Please write each entry out again exactly as shown.

DATASET EXTRACT
──────────

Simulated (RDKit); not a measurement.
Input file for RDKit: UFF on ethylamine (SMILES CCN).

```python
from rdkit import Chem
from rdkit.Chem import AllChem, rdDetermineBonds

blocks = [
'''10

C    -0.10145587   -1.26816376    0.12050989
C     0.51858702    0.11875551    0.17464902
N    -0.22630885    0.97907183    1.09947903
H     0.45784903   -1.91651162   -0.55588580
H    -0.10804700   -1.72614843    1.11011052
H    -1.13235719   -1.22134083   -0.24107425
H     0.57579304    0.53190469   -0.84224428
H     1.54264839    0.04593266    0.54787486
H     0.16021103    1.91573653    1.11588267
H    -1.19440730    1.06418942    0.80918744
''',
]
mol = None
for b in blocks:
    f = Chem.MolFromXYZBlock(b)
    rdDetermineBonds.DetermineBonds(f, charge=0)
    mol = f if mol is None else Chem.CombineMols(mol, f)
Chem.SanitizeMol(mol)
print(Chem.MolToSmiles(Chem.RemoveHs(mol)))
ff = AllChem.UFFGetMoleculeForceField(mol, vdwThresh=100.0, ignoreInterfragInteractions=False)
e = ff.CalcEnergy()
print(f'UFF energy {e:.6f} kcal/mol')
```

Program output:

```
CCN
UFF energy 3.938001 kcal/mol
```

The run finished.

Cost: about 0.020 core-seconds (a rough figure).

──────────

EXPECTED ANSWER
Simulated (RDKit); not a measurement.
Input file for RDKit: UFF on ethylamine (SMILES CCN).

```python
from rdkit import Chem
from rdkit.Chem import AllChem, rdDetermineBonds

blocks = [
'''10

C    -0.10145587   -1.26816376    0.12050989
C     0.51858702    0.11875551    0.17464902
N    -0.22630885    0.97907183    1.09947903
H     0.45784903   -1.91651162   -0.55588580
H    -0.10804700   -1.72614843    1.11011052
H    -1.13235719   -1.22134083   -0.24107425
H     0.57579304    0.53190469   -0.84224428
H     1.54264839    0.04593266    0.54787486
H     0.16021103    1.91573653    1.11588267
H    -1.19440730    1.06418942    0.80918744
''',
]
mol = None
for b in blocks:
    f = Chem.MolFromXYZBlock(b)
    rdDetermineBonds.DetermineBonds(f, charge=0)
    mol = f if mol is None else Chem.CombineMols(mol, f)
Chem.SanitizeMol(mol)
print(Chem.MolToSmiles(Chem.RemoveHs(mol)))
ff = AllChem.UFFGetMoleculeForceField(mol, vdwThresh=100.0, ignoreInterfragInteractions=False)
e = ff.CalcEnergy()
print(f'UFF energy {e:.6f} kcal/mol')
```

Program output:

```
CCN
UFF energy 3.938001 kcal/mol
```

The run finished.

Cost: about 0.020 core-seconds (a rough figure).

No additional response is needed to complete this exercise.